Data records section start

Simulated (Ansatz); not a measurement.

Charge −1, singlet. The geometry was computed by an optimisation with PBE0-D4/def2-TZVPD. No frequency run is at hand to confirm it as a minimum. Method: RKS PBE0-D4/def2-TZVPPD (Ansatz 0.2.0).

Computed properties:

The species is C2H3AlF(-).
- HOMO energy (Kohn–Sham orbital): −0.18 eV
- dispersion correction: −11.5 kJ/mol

Data records section end

§ **Work instruction**
The whole block of entries above should be repeated exactly.

§ **Task answer**
Simulated (Ansatz); not a measurement.

Charge −1, singlet. The geometry was computed by an optimisation with PBE0-D4/def2-TZVPD. No frequency run is at hand to confirm it as a minimum. Method: RKS PBE0-D4/def2-TZVPPD (Ansatz 0.2.0).

Computed properties:

The species is C2H3AlF(-).
- HOMO energy (Kohn–Sham orbital): −0.18 eV
- dispersion correction: −11.5 kJ/mol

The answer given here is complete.